== Segment start ==

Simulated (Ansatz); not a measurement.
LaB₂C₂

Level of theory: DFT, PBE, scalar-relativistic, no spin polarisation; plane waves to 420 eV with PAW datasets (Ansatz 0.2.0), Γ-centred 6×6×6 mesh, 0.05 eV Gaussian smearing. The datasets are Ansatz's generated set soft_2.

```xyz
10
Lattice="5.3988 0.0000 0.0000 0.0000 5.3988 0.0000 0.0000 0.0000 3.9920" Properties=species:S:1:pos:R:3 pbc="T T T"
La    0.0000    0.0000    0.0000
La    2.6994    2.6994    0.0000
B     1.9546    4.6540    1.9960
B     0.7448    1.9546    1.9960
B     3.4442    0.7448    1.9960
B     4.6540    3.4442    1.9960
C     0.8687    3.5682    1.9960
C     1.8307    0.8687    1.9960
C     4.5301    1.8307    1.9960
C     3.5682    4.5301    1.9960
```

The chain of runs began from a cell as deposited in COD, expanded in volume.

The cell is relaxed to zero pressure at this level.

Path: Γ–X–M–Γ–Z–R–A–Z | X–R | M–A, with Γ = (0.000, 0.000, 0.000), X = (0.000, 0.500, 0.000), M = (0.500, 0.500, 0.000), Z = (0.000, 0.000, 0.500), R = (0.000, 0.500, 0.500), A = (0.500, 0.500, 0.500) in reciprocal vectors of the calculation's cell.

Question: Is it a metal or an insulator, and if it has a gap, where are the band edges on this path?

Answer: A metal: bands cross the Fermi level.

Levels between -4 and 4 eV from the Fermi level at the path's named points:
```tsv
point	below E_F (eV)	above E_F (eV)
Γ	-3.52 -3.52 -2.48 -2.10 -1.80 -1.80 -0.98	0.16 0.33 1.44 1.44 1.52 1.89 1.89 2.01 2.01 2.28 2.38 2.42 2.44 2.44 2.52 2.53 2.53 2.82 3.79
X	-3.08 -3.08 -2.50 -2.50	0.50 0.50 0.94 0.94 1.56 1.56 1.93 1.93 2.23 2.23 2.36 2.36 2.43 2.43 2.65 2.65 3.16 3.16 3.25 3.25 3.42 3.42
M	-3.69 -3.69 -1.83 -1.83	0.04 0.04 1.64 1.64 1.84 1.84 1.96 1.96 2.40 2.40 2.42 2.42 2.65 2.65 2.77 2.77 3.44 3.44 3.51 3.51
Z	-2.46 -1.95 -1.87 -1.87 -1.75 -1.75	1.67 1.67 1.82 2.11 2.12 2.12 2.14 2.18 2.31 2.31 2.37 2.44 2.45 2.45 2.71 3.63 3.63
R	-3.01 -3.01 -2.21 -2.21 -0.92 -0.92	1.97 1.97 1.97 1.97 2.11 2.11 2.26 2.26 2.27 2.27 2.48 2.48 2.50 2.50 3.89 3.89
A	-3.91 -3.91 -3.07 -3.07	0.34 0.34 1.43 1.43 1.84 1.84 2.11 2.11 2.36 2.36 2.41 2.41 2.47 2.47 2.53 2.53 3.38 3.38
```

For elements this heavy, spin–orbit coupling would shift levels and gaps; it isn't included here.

== Segment end ==

**Assignment**
Retype exactly the lines from the start of the entries through the one with "Path: Γ–X–M–Γ–Z–R–A–Z |"; include both ends.

**Answer area**
Simulated (Ansatz); not a measurement.
LaB₂C₂

Level of theory: DFT, PBE, scalar-relativistic, no spin polarisation; plane waves to 420 eV with PAW datasets (Ansatz 0.2.0), Γ-centred 6×6×6 mesh, 0.05 eV Gaussian smearing. The datasets are Ansatz's generated set soft_2.

```xyz
10
Lattice="5.3988 0.0000 0.0000 0.0000 5.3988 0.0000 0.0000 0.0000 3.9920" Properties=species:S:1:pos:R:3 pbc="T T T"
La    0.0000    0.0000    0.0000
La    2.6994    2.6994    0.0000
B     1.9546    4.6540    1.9960
B     0.7448    1.9546    1.9960
B     3.4442    0.7448    1.9960
B     4.6540    3.4442    1.9960
C     0.8687    3.5682    1.9960
C     1.8307    0.8687    1.9960
C     4.5301    1.8307    1.9960
C     3.5682    4.5301    1.9960
```

The chain of runs began from a cell as deposited in COD, expanded in volume.

The cell is relaxed to zero pressure at this level.

Path: Γ–X–M–Γ–Z–R–A–Z | X–R | M–A, with Γ = (0.000, 0.000, 0.000), X = (0.000, 0.500, 0.000), M = (0.500, 0.500, 0.000), Z = (0.000, 0.000, 0.500), R = (0.000, 0.500, 0.500), A = (0.500, 0.500, 0.500) in reciprocal vectors of the calculation's cell.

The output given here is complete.